__WORK ITEM__. Print back every record below, exactly as it stands.

==================================================
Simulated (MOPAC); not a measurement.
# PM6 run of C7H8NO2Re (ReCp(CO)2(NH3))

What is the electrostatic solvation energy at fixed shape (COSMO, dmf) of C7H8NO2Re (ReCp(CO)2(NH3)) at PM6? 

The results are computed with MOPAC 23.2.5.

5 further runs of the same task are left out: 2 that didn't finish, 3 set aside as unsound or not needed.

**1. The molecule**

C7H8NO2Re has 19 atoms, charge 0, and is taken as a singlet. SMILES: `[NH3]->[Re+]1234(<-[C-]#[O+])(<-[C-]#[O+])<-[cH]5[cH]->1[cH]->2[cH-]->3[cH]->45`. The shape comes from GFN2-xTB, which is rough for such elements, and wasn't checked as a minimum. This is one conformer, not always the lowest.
==================================================

__TASK OUTPUT__.
Simulated (MOPAC); not a measurement.
# PM6 run of C7H8NO2Re (ReCp(CO)2(NH3))

What is the electrostatic solvation energy at fixed shape (COSMO, dmf) of C7H8NO2Re (ReCp(CO)2(NH3)) at PM6? 

The results are computed with MOPAC 23.2.5.

5 further runs of the same task are left out: 2 that didn't finish, 3 set aside as unsound or not needed.

**1. The molecule**

C7H8NO2Re has 19 atoms, charge 0, and is taken as a singlet. SMILES: `[NH3]->[Re+]1234(<-[C-]#[O+])(<-[C-]#[O+])<-[cH]5[cH]->1[cH]->2[cH-]->3[cH]->45`. The shape comes from GFN2-xTB, which is rough for such elements, and wasn't checked as a minimum. This is one conformer, not always the lowest.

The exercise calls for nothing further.